═══

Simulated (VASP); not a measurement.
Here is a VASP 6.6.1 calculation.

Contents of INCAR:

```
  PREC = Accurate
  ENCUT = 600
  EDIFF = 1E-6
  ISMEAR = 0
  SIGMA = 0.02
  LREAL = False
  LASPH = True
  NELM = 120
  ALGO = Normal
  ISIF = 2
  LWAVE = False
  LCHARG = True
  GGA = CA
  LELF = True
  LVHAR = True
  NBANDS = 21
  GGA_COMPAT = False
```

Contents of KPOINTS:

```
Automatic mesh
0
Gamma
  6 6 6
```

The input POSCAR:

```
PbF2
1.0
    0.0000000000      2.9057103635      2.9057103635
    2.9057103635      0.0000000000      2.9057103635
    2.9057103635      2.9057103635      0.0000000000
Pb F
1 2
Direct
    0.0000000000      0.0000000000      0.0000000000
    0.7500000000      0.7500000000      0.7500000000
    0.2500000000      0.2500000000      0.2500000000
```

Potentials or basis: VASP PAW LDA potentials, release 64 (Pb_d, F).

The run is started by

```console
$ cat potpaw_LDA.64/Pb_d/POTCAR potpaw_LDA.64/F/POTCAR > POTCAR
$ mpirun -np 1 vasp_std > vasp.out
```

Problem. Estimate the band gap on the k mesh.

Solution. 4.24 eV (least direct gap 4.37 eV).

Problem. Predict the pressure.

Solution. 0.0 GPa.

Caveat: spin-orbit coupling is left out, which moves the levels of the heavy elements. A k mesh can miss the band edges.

═══

* **WORK INSTRUCTION**:
Retype the first line of the entries and every line after it, please, through the line that contains "Solution. 0.0 GPa.". Add nothing.

* **RESPONSE AREA**:
Simulated (VASP); not a measurement.
Here is a VASP 6.6.1 calculation.

Contents of INCAR:

```
  PREC = Accurate
  ENCUT = 600
  EDIFF = 1E-6
  ISMEAR = 0
  SIGMA = 0.02
  LREAL = False
  LASPH = True
  NELM = 120
  ALGO = Normal
  ISIF = 2
  LWAVE = False
  LCHARG = True
  GGA = CA
  LELF = True
  LVHAR = True
  NBANDS = 21
  GGA_COMPAT = False
```

Contents of KPOINTS:

```
Automatic mesh
0
Gamma
  6 6 6
```

The input POSCAR:

```
PbF2
1.0
    0.0000000000      2.9057103635      2.9057103635
    2.9057103635      0.0000000000      2.9057103635
    2.9057103635      2.9057103635      0.0000000000
Pb F
1 2
Direct
    0.0000000000      0.0000000000      0.0000000000
    0.7500000000      0.7500000000      0.7500000000
    0.2500000000      0.2500000000      0.2500000000
```

Potentials or basis: VASP PAW LDA potentials, release 64 (Pb_d, F).

The run is started by

```console
$ cat potpaw_LDA.64/Pb_d/POTCAR potpaw_LDA.64/F/POTCAR > POTCAR
$ mpirun -np 1 vasp_std > vasp.out
```

Problem. Estimate the band gap on the k mesh.

Solution. 4.24 eV (least direct gap 4.37 eV).

Problem. Predict the pressure.

Solution. 0.0 GPa.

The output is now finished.